● **Work request**: Return, word for word, only the lines of the data below that lie between the line with "## Si4PGe2Al (input" and the line with "Computed values, not", those two lines included.

=== Data under study ===

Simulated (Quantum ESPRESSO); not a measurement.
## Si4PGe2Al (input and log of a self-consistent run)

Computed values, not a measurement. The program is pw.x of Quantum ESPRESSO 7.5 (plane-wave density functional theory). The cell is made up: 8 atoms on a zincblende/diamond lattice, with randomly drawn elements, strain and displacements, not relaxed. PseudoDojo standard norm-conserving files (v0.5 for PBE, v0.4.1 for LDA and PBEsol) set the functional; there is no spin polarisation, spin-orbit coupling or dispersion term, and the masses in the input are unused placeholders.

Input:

===

● **Exercise result**:
## Si4PGe2Al (input and log of a self-consistent run)

Computed values, not a measurement. The program is pw.x of Quantum ESPRESSO 7.5 (plane-wave density functional theory). The cell is made up: 8 atoms on a zincblende/diamond lattice, with randomly drawn elements, strain and displacements, not relaxed. PseudoDojo standard norm-conserving files (v0.5 for PBE, v0.4.1 for LDA and PBEsol) set the functional; there is no spin polarisation, spin-orbit coupling or dispersion term, and the masses in the input are unused placeholders.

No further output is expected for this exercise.